LISTED RECORDS:
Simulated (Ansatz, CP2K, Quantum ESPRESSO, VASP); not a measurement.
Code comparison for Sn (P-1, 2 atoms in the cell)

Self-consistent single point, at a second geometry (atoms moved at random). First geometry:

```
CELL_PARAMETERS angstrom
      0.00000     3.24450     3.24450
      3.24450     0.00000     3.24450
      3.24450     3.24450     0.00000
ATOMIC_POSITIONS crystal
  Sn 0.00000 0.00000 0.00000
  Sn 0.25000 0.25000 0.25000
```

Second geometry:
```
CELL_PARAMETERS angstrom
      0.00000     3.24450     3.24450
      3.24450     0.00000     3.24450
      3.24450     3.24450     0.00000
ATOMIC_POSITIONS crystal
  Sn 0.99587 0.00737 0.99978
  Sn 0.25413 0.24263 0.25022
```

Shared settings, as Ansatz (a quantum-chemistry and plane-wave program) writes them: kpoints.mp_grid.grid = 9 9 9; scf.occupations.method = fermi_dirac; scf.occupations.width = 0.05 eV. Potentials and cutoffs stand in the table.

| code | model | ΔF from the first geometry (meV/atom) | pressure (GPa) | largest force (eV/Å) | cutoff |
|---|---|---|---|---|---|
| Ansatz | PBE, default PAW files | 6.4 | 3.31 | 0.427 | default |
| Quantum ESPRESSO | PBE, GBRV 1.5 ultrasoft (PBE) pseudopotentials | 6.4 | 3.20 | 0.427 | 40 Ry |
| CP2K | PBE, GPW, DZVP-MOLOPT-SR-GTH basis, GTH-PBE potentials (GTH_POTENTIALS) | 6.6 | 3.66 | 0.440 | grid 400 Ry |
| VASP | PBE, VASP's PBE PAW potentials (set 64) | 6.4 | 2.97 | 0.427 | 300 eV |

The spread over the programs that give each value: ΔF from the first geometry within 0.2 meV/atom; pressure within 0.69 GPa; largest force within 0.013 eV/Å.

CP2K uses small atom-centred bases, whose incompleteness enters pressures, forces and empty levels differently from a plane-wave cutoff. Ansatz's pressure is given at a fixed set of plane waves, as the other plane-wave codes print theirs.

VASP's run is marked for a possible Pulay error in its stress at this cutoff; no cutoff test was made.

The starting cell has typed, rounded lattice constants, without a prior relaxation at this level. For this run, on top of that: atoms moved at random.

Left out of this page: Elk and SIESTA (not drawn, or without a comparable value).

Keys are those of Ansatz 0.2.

TASK ITEM: All that belongs in the answer is the run of lines above from the line containing "CP2K uses small" through the line containing "The starting cell", exactly as written.

WRITTEN ANSWER:
CP2K uses small atom-centred bases, whose incompleteness enters pressures, forces and empty levels differently from a plane-wave cutoff. Ansatz's pressure is given at a fixed set of plane waves, as the other plane-wave codes print theirs.

VASP's run is marked for a possible Pulay error in its stress at this cutoff; no cutoff test was made.

The starting cell has typed, rounded lattice constants, without a prior relaxation at this level. For this run, on top of that: atoms moved at random.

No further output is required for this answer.